Listed entries Block Start

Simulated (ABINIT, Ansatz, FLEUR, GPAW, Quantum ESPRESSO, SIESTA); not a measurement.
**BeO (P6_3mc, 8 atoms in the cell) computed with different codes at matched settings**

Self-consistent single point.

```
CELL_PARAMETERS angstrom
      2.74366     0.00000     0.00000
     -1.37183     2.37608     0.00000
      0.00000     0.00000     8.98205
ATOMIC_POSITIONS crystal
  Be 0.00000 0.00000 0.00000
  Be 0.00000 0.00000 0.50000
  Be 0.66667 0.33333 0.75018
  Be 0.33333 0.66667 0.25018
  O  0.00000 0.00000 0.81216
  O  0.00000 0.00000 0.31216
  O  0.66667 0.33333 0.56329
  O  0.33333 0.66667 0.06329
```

Listed entries Block End

> _Action item_: Copy out the material above in full.

> _Solution_:
Simulated (ABINIT, Ansatz, FLEUR, GPAW, Quantum ESPRESSO, SIESTA); not a measurement.
**BeO (P6_3mc, 8 atoms in the cell) computed with different codes at matched settings**

Self-consistent single point.

```
CELL_PARAMETERS angstrom
      2.74366     0.00000     0.00000
     -1.37183     2.37608     0.00000
      0.00000     0.00000     8.98205
ATOMIC_POSITIONS crystal
  Be 0.00000 0.00000 0.00000
  Be 0.00000 0.00000 0.50000
  Be 0.66667 0.33333 0.75018
  Be 0.33333 0.66667 0.25018
  O  0.00000 0.00000 0.81216
  O  0.00000 0.00000 0.31216
  O  0.66667 0.33333 0.56329
  O  0.33333 0.66667 0.06329
```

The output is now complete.